▶ **WORK INSTRUCTION**:
Keep to one stretch of the data below, the lines from the one with "# Tl2Sb2O2, LDA: a" up to and including the one with "Lengths are in", and return that stretch exactly.

▼

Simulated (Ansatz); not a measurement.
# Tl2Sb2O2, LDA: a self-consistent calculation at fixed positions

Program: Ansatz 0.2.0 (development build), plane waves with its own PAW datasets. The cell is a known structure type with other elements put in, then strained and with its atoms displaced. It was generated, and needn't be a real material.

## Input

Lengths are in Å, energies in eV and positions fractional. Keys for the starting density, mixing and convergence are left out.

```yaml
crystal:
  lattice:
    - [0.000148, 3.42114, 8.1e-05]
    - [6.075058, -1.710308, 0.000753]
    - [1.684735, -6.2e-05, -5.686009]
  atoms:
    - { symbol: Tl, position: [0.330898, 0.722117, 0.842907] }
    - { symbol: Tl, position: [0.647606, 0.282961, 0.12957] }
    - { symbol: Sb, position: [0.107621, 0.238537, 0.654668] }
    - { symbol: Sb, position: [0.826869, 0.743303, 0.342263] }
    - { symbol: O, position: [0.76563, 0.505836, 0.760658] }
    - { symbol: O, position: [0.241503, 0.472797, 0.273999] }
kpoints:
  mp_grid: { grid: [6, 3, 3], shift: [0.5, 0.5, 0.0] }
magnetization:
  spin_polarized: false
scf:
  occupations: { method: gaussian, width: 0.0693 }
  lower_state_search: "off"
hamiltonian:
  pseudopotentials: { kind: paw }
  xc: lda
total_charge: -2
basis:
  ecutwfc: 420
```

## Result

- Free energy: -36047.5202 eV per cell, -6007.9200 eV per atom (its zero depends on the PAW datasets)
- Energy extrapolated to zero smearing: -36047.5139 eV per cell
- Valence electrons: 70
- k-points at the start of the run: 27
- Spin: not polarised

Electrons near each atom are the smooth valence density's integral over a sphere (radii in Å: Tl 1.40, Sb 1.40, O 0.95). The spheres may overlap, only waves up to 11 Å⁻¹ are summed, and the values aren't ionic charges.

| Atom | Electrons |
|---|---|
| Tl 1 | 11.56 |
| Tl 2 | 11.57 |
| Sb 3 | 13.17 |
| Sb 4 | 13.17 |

▲

▶ **RESPONSE AREA**:
# Tl2Sb2O2, LDA: a self-consistent calculation at fixed positions

Program: Ansatz 0.2.0 (development build), plane waves with its own PAW datasets. The cell is a known structure type with other elements put in, then strained and with its atoms displaced. It was generated, and needn't be a real material.

## Input

Lengths are in Å, energies in eV and positions fractional. Keys for the starting density, mixing and convergence are left out.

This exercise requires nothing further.